--------------------------------

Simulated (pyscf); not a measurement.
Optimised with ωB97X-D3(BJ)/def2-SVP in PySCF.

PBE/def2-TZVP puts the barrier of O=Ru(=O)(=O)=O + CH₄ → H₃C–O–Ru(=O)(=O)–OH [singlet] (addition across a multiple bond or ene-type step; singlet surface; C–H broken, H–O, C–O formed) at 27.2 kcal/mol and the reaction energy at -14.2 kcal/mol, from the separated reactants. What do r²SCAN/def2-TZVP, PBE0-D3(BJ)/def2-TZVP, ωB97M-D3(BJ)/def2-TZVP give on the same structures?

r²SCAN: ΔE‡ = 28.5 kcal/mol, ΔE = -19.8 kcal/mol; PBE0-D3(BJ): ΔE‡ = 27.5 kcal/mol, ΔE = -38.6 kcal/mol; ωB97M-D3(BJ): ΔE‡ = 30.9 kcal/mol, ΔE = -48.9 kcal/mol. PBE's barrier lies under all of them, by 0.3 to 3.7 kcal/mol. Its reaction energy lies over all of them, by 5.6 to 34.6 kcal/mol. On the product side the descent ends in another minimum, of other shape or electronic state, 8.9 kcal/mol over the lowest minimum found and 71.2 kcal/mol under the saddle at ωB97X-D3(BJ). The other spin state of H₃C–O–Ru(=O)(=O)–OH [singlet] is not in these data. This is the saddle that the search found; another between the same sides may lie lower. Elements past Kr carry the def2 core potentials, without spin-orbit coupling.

--------------------------------

BRIEF:
In the material above, locate the line containing "Optimised with ωB97X-D3(BJ)/def2-SVP" and the line containing "PBE/def2-TZVP puts the". Transcribe exactly those two lines and every line between them, and nothing more.

EXPECTED ANSWER:
Optimised with ωB97X-D3(BJ)/def2-SVP in PySCF.

PBE/def2-TZVP puts the barrier of O=Ru(=O)(=O)=O + CH₄ → H₃C–O–Ru(=O)(=O)–OH [singlet] (addition across a multiple bond or ene-type step; singlet surface; C–H broken, H–O, C–O formed) at 27.2 kcal/mol and the reaction energy at -14.2 kcal/mol, from the separated reactants. What do r²SCAN/def2-TZVP, PBE0-D3(BJ)/def2-TZVP, ωB97M-D3(BJ)/def2-TZVP give on the same structures?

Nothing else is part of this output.